WORK TASK
Print every line of the listing exactly, please.

SUPPLIED DATA
——————————

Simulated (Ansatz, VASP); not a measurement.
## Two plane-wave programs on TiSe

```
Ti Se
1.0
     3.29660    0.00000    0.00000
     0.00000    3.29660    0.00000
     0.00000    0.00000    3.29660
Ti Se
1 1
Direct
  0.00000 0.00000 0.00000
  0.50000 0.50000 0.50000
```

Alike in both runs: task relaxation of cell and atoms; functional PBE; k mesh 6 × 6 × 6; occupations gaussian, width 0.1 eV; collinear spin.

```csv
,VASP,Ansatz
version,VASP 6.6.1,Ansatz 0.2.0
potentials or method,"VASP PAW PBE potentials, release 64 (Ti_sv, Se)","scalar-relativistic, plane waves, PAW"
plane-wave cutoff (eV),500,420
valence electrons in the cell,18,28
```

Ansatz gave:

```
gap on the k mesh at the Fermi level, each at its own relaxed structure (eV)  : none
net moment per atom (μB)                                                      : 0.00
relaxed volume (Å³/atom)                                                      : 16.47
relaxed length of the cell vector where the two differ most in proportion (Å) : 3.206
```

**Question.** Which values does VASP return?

——————————

TASK OUTPUT
Simulated (Ansatz, VASP); not a measurement.
## Two plane-wave programs on TiSe

```
Ti Se
1.0
     3.29660    0.00000    0.00000
     0.00000    3.29660    0.00000
     0.00000    0.00000    3.29660
Ti Se
1 1
Direct
  0.00000 0.00000 0.00000
  0.50000 0.50000 0.50000
```

Alike in both runs: task relaxation of cell and atoms; functional PBE; k mesh 6 × 6 × 6; occupations gaussian, width 0.1 eV; collinear spin.

```csv
,VASP,Ansatz
version,VASP 6.6.1,Ansatz 0.2.0
potentials or method,"VASP PAW PBE potentials, release 64 (Ti_sv, Se)","scalar-relativistic, plane waves, PAW"
plane-wave cutoff (eV),500,420
valence electrons in the cell,18,28
```

Ansatz gave:

```
gap on the k mesh at the Fermi level, each at its own relaxed structure (eV)  : none
net moment per atom (μB)                                                      : 0.00
relaxed volume (Å³/atom)                                                      : 16.47
relaxed length of the cell vector where the two differ most in proportion (Å) : 3.206
```

**Question.** Which values does VASP return?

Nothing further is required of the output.